**Information provided:**
+ + + + + + +

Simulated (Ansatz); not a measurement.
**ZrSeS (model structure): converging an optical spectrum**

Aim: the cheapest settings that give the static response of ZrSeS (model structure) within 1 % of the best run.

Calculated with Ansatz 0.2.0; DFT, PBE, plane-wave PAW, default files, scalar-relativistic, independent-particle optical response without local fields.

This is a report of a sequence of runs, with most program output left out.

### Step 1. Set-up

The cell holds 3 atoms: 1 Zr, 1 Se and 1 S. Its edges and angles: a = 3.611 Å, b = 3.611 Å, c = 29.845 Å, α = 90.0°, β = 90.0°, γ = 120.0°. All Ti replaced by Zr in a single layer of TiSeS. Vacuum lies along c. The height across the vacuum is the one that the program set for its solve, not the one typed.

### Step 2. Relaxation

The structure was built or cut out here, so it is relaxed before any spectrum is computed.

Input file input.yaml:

+ + + + + + +

**Required action:** The response must consist solely of the lines from the top of the records through the line holding "The structure was", copied word for word.

**Your solution:**
Simulated (Ansatz); not a measurement.
**ZrSeS (model structure): converging an optical spectrum**

Aim: the cheapest settings that give the static response of ZrSeS (model structure) within 1 % of the best run.

Calculated with Ansatz 0.2.0; DFT, PBE, plane-wave PAW, default files, scalar-relativistic, independent-particle optical response without local fields.

This is a report of a sequence of runs, with most program output left out.

### Step 1. Set-up

The cell holds 3 atoms: 1 Zr, 1 Se and 1 S. Its edges and angles: a = 3.611 Å, b = 3.611 Å, c = 29.845 Å, α = 90.0°, β = 90.0°, γ = 120.0°. All Ti replaced by Zr in a single layer of TiSeS. Vacuum lies along c. The height across the vacuum is the one that the program set for its solve, not the one typed.

### Step 2. Relaxation

The structure was built or cut out here, so it is relaxed before any spectrum is computed.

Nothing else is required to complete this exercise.